» **Extracted material**
......

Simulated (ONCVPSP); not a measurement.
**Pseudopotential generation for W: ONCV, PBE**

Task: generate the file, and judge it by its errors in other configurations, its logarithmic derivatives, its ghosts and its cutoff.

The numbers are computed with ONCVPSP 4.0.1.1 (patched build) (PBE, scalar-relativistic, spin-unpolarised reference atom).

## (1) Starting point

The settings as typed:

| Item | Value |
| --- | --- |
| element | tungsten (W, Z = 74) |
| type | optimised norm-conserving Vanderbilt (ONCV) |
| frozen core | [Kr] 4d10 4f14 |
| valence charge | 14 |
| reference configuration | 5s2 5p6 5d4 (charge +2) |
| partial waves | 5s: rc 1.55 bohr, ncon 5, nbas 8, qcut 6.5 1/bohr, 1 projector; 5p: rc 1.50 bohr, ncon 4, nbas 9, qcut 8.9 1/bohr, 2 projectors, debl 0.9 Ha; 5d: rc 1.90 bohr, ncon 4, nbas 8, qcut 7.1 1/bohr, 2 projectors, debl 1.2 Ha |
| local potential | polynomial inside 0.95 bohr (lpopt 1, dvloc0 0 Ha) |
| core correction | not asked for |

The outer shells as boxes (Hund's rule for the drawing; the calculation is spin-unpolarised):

......

» **Work order**
Reproduce the data exactly, omitting nothing.

» **Exercise solution**
Simulated (ONCVPSP); not a measurement.
**Pseudopotential generation for W: ONCV, PBE**

Task: generate the file, and judge it by its errors in other configurations, its logarithmic derivatives, its ghosts and its cutoff.

The numbers are computed with ONCVPSP 4.0.1.1 (patched build) (PBE, scalar-relativistic, spin-unpolarised reference atom).

## (1) Starting point

The settings as typed:

| Item | Value |
| --- | --- |
| element | tungsten (W, Z = 74) |
| type | optimised norm-conserving Vanderbilt (ONCV) |
| frozen core | [Kr] 4d10 4f14 |
| valence charge | 14 |
| reference configuration | 5s2 5p6 5d4 (charge +2) |
| partial waves | 5s: rc 1.55 bohr, ncon 5, nbas 8, qcut 6.5 1/bohr, 1 projector; 5p: rc 1.50 bohr, ncon 4, nbas 9, qcut 8.9 1/bohr, 2 projectors, debl 0.9 Ha; 5d: rc 1.90 bohr, ncon 4, nbas 8, qcut 7.1 1/bohr, 2 projectors, debl 1.2 Ha |
| local potential | polynomial inside 0.95 bohr (lpopt 1, dvloc0 0 Ha) |
| core correction | not asked for |

The outer shells as boxes (Hund's rule for the drawing; the calculation is spin-unpolarised):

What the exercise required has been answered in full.